┄┄┄┄┄┄┄┄┄┄

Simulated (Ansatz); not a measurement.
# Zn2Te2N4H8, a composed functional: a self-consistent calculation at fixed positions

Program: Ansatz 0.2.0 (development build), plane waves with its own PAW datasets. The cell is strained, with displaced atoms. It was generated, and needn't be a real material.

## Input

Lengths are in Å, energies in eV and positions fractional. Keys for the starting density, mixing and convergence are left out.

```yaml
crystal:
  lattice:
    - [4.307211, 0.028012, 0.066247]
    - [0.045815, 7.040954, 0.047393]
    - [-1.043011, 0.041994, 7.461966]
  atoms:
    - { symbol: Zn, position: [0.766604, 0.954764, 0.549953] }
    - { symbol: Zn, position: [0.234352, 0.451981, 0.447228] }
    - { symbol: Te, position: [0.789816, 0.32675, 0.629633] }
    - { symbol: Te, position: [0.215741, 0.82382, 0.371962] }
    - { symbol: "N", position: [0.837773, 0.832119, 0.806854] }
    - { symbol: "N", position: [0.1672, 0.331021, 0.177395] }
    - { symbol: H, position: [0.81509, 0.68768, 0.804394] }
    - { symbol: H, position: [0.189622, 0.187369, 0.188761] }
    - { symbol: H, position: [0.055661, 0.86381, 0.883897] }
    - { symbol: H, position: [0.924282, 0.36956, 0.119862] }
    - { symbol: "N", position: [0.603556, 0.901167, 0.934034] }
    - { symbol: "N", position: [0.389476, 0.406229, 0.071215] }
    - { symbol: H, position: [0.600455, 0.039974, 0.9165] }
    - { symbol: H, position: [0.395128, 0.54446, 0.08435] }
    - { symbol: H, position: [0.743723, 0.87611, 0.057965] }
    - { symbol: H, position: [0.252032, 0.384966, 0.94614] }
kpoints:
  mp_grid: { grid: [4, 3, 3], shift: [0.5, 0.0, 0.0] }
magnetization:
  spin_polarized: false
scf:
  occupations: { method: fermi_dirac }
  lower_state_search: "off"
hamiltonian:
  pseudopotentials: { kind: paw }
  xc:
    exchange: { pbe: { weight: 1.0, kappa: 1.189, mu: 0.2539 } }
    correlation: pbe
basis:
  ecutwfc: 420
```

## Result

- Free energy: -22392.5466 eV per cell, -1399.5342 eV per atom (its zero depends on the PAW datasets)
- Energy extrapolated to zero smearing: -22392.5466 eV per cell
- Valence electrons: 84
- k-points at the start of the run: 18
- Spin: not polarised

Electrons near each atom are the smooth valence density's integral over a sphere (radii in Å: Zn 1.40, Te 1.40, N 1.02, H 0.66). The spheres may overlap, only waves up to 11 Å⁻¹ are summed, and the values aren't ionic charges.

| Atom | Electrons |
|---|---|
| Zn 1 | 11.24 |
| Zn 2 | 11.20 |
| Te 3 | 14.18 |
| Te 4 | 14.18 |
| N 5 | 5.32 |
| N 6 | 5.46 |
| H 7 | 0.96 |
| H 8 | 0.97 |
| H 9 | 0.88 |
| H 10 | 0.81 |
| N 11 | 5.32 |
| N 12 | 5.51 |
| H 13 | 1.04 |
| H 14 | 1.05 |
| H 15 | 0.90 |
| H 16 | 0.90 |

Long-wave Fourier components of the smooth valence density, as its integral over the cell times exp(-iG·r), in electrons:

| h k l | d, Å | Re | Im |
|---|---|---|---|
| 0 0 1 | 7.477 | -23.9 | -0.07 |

┄┄┄┄┄┄┄┄┄┄

Having output the line that contains "- Free energy: -22392.5466", stop. Every line before it, back to the first line of the data, must be reproduced exactly.

# [Worked solution]
Simulated (Ansatz); not a measurement.
# Zn2Te2N4H8, a composed functional: a self-consistent calculation at fixed positions

Program: Ansatz 0.2.0 (development build), plane waves with its own PAW datasets. The cell is strained, with displaced atoms. It was generated, and needn't be a real material.

## Input

Lengths are in Å, energies in eV and positions fractional. Keys for the starting density, mixing and convergence are left out.

```yaml
crystal:
  lattice:
    - [4.307211, 0.028012, 0.066247]
    - [0.045815, 7.040954, 0.047393]
    - [-1.043011, 0.041994, 7.461966]
  atoms:
    - { symbol: Zn, position: [0.766604, 0.954764, 0.549953] }
    - { symbol: Zn, position: [0.234352, 0.451981, 0.447228] }
    - { symbol: Te, position: [0.789816, 0.32675, 0.629633] }
    - { symbol: Te, position: [0.215741, 0.82382, 0.371962] }
    - { symbol: "N", position: [0.837773, 0.832119, 0.806854] }
    - { symbol: "N", position: [0.1672, 0.331021, 0.177395] }
    - { symbol: H, position: [0.81509, 0.68768, 0.804394] }
    - { symbol: H, position: [0.189622, 0.187369, 0.188761] }
    - { symbol: H, position: [0.055661, 0.86381, 0.883897] }
    - { symbol: H, position: [0.924282, 0.36956, 0.119862] }
    - { symbol: "N", position: [0.603556, 0.901167, 0.934034] }
    - { symbol: "N", position: [0.389476, 0.406229, 0.071215] }
    - { symbol: H, position: [0.600455, 0.039974, 0.9165] }
    - { symbol: H, position: [0.395128, 0.54446, 0.08435] }
    - { symbol: H, position: [0.743723, 0.87611, 0.057965] }
    - { symbol: H, position: [0.252032, 0.384966, 0.94614] }
kpoints:
  mp_grid: { grid: [4, 3, 3], shift: [0.5, 0.0, 0.0] }
magnetization:
  spin_polarized: false
scf:
  occupations: { method: fermi_dirac }
  lower_state_search: "off"
hamiltonian:
  pseudopotentials: { kind: paw }
  xc:
    exchange: { pbe: { weight: 1.0, kappa: 1.189, mu: 0.2539 } }
    correlation: pbe
basis:
  ecutwfc: 420
```

## Result

- Free energy: -22392.5466 eV per cell, -1399.5342 eV per atom (its zero depends on the PAW datasets)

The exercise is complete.